====
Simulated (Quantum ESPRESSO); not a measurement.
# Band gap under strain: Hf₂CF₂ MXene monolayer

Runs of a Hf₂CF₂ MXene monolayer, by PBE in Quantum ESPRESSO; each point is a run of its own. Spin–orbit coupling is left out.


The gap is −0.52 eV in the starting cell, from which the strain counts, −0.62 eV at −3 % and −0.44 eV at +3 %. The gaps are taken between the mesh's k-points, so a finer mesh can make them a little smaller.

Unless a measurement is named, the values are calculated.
====

ACTIVITY:
Print exactly the lines above, between the one holding "Runs of a Hf₂CF₂" and the one holding "The gap is −0.52", inclusive, and nothing besides.

RESPONSE AREA:
Runs of a Hf₂CF₂ MXene monolayer, by PBE in Quantum ESPRESSO; each point is a run of its own. Spin–orbit coupling is left out.


The gap is −0.52 eV in the starting cell, from which the strain counts, −0.62 eV at −3 % and −0.44 eV at +3 %. The gaps are taken between the mesh's k-points, so a finer mesh can make them a little smaller.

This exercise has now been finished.